> Required action:
Give back only the lines in the records below from the one with "Computed with Ansatz" to the one with "### Step 1. The starting structure", both inclusive, word for word.

#####

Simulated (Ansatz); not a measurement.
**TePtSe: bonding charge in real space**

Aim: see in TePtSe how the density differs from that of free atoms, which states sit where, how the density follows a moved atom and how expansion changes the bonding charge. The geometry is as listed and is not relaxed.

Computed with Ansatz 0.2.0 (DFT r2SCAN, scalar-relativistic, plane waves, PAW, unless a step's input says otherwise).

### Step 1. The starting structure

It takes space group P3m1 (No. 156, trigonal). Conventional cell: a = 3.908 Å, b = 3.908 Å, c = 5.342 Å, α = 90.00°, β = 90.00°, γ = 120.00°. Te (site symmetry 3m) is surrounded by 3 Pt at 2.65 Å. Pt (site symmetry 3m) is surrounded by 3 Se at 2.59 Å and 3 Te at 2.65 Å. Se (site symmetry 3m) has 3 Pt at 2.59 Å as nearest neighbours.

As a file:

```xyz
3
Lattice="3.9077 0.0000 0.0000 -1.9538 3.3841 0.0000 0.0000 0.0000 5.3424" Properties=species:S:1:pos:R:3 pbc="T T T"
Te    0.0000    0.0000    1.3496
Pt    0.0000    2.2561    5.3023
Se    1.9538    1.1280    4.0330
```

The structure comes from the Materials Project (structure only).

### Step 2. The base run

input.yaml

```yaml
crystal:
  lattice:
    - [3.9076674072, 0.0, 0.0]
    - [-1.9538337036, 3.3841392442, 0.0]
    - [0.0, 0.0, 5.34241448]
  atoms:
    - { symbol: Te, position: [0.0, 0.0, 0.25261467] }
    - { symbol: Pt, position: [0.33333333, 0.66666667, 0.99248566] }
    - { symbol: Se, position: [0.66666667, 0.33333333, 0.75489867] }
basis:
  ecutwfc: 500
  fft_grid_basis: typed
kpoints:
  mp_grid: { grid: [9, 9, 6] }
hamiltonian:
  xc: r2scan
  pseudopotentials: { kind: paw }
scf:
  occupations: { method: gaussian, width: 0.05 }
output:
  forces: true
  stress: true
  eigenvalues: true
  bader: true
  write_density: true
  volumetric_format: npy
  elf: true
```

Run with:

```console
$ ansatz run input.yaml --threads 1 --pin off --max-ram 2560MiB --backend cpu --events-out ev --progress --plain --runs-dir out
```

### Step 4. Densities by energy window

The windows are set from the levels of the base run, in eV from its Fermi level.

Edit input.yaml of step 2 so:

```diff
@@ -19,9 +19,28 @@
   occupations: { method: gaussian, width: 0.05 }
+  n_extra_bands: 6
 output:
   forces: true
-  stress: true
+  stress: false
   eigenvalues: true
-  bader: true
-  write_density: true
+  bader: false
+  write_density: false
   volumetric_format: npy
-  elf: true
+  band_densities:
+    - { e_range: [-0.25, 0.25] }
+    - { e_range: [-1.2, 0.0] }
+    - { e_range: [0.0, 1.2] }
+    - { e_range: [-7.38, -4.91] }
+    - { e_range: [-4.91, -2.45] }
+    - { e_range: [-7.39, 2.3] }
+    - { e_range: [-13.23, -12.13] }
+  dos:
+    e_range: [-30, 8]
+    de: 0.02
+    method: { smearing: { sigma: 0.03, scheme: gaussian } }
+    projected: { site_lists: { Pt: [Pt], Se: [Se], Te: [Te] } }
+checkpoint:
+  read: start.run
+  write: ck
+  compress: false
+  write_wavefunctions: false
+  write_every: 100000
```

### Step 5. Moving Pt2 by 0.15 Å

#####

> Solution:
Computed with Ansatz 0.2.0 (DFT r2SCAN, scalar-relativistic, plane waves, PAW, unless a step's input says otherwise).

### Step 1. The starting structure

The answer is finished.